_Study material_.
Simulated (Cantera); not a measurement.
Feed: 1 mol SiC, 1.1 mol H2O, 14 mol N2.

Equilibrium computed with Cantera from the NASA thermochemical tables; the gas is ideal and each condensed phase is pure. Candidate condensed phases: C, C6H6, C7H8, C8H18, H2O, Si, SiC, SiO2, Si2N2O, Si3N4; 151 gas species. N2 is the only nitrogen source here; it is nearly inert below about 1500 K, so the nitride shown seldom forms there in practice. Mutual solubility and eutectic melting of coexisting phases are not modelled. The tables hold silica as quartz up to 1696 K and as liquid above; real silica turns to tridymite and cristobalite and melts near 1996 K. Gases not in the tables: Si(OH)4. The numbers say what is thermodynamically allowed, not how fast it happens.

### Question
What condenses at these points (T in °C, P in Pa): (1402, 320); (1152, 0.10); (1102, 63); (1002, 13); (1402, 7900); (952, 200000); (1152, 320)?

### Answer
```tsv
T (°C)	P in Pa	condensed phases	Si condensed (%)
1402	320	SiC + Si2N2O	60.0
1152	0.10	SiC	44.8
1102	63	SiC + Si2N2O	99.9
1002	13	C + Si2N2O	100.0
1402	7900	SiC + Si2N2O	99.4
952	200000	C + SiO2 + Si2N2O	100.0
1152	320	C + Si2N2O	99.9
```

_Action item_.
Taking the records above, retype every line from the one with "Feed: 1 mol SiC, 1.1 mol H2O, 14 mol N2." down to the one with "### Question", exactly and with nothing else.

_Exercise solution_.
Feed: 1 mol SiC, 1.1 mol H2O, 14 mol N2.

Equilibrium computed with Cantera from the NASA thermochemical tables; the gas is ideal and each condensed phase is pure. Candidate condensed phases: C, C6H6, C7H8, C8H18, H2O, Si, SiC, SiO2, Si2N2O, Si3N4; 151 gas species. N2 is the only nitrogen source here; it is nearly inert below about 1500 K, so the nitride shown seldom forms there in practice. Mutual solubility and eutectic melting of coexisting phases are not modelled. The tables hold silica as quartz up to 1696 K and as liquid above; real silica turns to tridymite and cristobalite and melts near 1996 K. Gases not in the tables: Si(OH)4. The numbers say what is thermodynamically allowed, not how fast it happens.

### Question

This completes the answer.